________________________________________
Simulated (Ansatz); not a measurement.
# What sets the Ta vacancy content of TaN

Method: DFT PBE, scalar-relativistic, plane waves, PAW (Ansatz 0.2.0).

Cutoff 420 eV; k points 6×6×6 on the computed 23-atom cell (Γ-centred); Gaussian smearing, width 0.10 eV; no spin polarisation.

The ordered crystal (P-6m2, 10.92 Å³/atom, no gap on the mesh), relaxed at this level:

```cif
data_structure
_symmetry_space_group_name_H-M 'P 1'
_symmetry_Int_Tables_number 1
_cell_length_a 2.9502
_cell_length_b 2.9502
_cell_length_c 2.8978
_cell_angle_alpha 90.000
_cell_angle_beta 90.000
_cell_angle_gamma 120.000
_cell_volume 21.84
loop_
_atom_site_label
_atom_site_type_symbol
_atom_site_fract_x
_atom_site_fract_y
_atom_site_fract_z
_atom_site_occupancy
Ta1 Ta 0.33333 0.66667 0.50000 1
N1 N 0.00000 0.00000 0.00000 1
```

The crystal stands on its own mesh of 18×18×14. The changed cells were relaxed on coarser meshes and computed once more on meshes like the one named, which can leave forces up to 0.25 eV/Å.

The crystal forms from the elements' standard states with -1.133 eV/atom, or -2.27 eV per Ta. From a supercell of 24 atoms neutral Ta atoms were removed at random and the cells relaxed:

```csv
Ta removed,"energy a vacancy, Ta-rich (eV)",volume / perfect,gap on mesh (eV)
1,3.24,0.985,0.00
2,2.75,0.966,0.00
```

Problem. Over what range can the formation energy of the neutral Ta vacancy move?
________________________________________

ASSIGNMENT:
Here the job is to output the lines from the start of the material through the line with "The ordered crystal", inclusive, exactly and with nothing else.

WRITTEN SOLUTION:
Simulated (Ansatz); not a measurement.
# What sets the Ta vacancy content of TaN

Method: DFT PBE, scalar-relativistic, plane waves, PAW (Ansatz 0.2.0).

Cutoff 420 eV; k points 6×6×6 on the computed 23-atom cell (Γ-centred); Gaussian smearing, width 0.10 eV; no spin polarisation.

The ordered crystal (P-6m2, 10.92 Å³/atom, no gap on the mesh), relaxed at this level:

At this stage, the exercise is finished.